> Dataset extract
______

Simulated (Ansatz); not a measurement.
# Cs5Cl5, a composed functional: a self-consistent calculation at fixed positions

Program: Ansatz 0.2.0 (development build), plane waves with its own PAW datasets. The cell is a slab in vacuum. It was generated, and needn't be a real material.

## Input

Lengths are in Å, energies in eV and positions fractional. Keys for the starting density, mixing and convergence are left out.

______

> Required action
Copy exactly the lines that run from the first line of the data to the line containing "# Cs5Cl5, a", please, with both ends included and nothing else.

> Result
Simulated (Ansatz); not a measurement.
# Cs5Cl5, a composed functional: a self-consistent calculation at fixed positions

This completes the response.